• _TASK ITEM_: Take the listing below and print exactly the lines starting at the line containing "Lengths are in" and ending at the line containing "- k-points at the start of the run: 38", both ends included, and no others.

═════ EXTRACTED MATERIAL

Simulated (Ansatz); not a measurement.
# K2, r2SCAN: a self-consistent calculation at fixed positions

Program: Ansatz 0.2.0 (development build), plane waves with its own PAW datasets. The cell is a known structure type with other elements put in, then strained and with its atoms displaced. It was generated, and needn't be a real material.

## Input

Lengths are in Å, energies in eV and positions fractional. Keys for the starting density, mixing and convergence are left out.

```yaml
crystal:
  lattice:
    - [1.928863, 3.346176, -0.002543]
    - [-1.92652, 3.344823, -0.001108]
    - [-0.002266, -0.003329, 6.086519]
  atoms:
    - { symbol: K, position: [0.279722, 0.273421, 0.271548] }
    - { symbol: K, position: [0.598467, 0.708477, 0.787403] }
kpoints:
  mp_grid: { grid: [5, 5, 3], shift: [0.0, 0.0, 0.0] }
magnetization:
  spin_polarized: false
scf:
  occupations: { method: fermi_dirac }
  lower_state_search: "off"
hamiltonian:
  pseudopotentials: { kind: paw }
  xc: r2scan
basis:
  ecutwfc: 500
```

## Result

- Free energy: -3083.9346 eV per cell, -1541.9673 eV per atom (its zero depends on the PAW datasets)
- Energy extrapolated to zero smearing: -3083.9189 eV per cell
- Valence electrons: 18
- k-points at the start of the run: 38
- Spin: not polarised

══════════

• _PROBLEM SOLUTION_:
Lengths are in Å, energies in eV and positions fractional. Keys for the starting density, mixing and convergence are left out.

```yaml
crystal:
  lattice:
    - [1.928863, 3.346176, -0.002543]
    - [-1.92652, 3.344823, -0.001108]
    - [-0.002266, -0.003329, 6.086519]
  atoms:
    - { symbol: K, position: [0.279722, 0.273421, 0.271548] }
    - { symbol: K, position: [0.598467, 0.708477, 0.787403] }
kpoints:
  mp_grid: { grid: [5, 5, 3], shift: [0.0, 0.0, 0.0] }
magnetization:
  spin_polarized: false
scf:
  occupations: { method: fermi_dirac }
  lower_state_search: "off"
hamiltonian:
  pseudopotentials: { kind: paw }
  xc: r2scan
basis:
  ecutwfc: 500
```

## Result

- Free energy: -3083.9346 eV per cell, -1541.9673 eV per atom (its zero depends on the PAW datasets)
- Energy extrapolated to zero smearing: -3083.9189 eV per cell
- Valence electrons: 18
- k-points at the start of the run: 38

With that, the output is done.